****************************************

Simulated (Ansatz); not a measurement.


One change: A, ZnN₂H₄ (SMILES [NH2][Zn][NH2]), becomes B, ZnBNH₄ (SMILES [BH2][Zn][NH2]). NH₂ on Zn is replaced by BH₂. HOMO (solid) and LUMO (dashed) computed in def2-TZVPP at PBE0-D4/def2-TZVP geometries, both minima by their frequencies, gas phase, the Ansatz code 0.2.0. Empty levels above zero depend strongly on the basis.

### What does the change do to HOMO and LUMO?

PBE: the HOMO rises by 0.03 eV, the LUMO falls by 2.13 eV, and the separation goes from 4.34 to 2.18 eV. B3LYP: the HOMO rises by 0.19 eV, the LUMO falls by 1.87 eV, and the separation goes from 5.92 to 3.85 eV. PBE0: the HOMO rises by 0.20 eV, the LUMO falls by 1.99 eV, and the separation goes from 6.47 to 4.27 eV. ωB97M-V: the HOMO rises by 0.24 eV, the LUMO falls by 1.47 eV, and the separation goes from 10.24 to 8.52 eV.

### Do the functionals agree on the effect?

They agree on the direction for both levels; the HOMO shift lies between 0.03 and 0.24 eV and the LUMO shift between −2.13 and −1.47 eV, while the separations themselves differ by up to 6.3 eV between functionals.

****************************************

Please copy out the records exactly as they appear.

▸ Task answer:
Simulated (Ansatz); not a measurement.


One change: A, ZnN₂H₄ (SMILES [NH2][Zn][NH2]), becomes B, ZnBNH₄ (SMILES [BH2][Zn][NH2]). NH₂ on Zn is replaced by BH₂. HOMO (solid) and LUMO (dashed) computed in def2-TZVPP at PBE0-D4/def2-TZVP geometries, both minima by their frequencies, gas phase, the Ansatz code 0.2.0. Empty levels above zero depend strongly on the basis.

### What does the change do to HOMO and LUMO?

PBE: the HOMO rises by 0.03 eV, the LUMO falls by 2.13 eV, and the separation goes from 4.34 to 2.18 eV. B3LYP: the HOMO rises by 0.19 eV, the LUMO falls by 1.87 eV, and the separation goes from 5.92 to 3.85 eV. PBE0: the HOMO rises by 0.20 eV, the LUMO falls by 1.99 eV, and the separation goes from 6.47 to 4.27 eV. ωB97M-V: the HOMO rises by 0.24 eV, the LUMO falls by 1.47 eV, and the separation goes from 10.24 to 8.52 eV.

### Do the functionals agree on the effect?

They agree on the direction for both levels; the HOMO shift lies between 0.03 and 0.24 eV and the LUMO shift between −2.13 and −1.47 eV, while the separations themselves differ by up to 6.3 eV between functionals.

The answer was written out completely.